*Data shown*.
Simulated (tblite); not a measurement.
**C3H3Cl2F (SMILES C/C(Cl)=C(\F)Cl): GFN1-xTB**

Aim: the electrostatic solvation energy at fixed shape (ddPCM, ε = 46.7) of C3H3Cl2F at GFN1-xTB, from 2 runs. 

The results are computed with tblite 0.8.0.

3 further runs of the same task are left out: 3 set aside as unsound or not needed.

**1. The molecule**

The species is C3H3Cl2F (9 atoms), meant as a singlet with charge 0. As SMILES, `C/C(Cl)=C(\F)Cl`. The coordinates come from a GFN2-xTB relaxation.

*Task item*.
Set every line down again exactly. Begin with the first line of the entries and finish with the line containing "3 further runs".

*Task solution*.
Simulated (tblite); not a measurement.
**C3H3Cl2F (SMILES C/C(Cl)=C(\F)Cl): GFN1-xTB**

Aim: the electrostatic solvation energy at fixed shape (ddPCM, ε = 46.7) of C3H3Cl2F at GFN1-xTB, from 2 runs. 

The results are computed with tblite 0.8.0.

3 further runs of the same task are left out: 3 set aside as unsound or not needed.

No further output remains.